### REQUIRED ACTION:
Restate word for word the lines of the entries below, starting with the line that holds "Ansatz 0.2.0; plane-wave" and ending with the line that holds "This step: plane-wave", and no others.

──────── DATASET ENTRIES ────────

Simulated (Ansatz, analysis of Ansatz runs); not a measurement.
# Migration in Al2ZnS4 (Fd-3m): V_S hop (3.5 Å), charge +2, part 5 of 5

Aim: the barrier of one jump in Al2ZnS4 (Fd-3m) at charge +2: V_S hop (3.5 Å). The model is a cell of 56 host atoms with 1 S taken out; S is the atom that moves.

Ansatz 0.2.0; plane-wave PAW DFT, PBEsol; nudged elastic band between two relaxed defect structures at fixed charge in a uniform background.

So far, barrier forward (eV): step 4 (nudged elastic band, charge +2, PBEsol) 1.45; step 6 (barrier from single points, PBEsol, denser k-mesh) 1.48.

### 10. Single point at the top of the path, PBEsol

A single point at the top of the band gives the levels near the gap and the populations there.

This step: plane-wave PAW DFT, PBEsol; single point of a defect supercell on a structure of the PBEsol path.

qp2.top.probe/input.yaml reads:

────────

### TASK RESULT:
Ansatz 0.2.0; plane-wave PAW DFT, PBEsol; nudged elastic band between two relaxed defect structures at fixed charge in a uniform background.

So far, barrier forward (eV): step 4 (nudged elastic band, charge +2, PBEsol) 1.45; step 6 (barrier from single points, PBEsol, denser k-mesh) 1.48.

### 10. Single point at the top of the path, PBEsol

A single point at the top of the band gives the levels near the gap and the populations there.

This step: plane-wave PAW DFT, PBEsol; single point of a defect supercell on a structure of the PBEsol path.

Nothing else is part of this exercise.